→ **WORK ITEM**:
Give the data again in its entirety, exactly as provided.

·····

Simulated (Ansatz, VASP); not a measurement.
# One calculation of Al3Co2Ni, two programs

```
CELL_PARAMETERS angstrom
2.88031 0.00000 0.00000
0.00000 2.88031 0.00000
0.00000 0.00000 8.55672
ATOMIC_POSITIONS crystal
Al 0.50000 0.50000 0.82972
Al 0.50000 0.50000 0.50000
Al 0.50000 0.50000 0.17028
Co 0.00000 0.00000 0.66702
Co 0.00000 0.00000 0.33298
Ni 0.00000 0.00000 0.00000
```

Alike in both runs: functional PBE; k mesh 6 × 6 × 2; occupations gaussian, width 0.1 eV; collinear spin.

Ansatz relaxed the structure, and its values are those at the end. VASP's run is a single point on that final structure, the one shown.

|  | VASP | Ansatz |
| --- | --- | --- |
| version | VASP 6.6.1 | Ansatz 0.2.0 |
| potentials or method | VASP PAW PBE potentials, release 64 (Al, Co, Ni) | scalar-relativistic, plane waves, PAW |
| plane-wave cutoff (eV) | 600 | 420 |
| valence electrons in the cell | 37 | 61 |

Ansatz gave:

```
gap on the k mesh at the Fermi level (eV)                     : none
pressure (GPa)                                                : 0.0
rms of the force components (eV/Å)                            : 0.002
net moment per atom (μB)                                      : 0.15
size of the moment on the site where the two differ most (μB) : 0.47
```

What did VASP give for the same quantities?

·····

→ **ANSWER BOX**:
Simulated (Ansatz, VASP); not a measurement.
# One calculation of Al3Co2Ni, two programs

```
CELL_PARAMETERS angstrom
2.88031 0.00000 0.00000
0.00000 2.88031 0.00000
0.00000 0.00000 8.55672
ATOMIC_POSITIONS crystal
Al 0.50000 0.50000 0.82972
Al 0.50000 0.50000 0.50000
Al 0.50000 0.50000 0.17028
Co 0.00000 0.00000 0.66702
Co 0.00000 0.00000 0.33298
Ni 0.00000 0.00000 0.00000
```

Alike in both runs: functional PBE; k mesh 6 × 6 × 2; occupations gaussian, width 0.1 eV; collinear spin.

Ansatz relaxed the structure, and its values are those at the end. VASP's run is a single point on that final structure, the one shown.

|  | VASP | Ansatz |
| --- | --- | --- |
| version | VASP 6.6.1 | Ansatz 0.2.0 |
| potentials or method | VASP PAW PBE potentials, release 64 (Al, Co, Ni) | scalar-relativistic, plane waves, PAW |
| plane-wave cutoff (eV) | 600 | 420 |
| valence electrons in the cell | 37 | 61 |

Ansatz gave:

```
gap on the k mesh at the Fermi level (eV)                     : none
pressure (GPa)                                                : 0.0
rms of the force components (eV/Å)                            : 0.002
net moment per atom (μB)                                      : 0.15
size of the moment on the site where the two differ most (μB) : 0.47
```

What did VASP give for the same quantities?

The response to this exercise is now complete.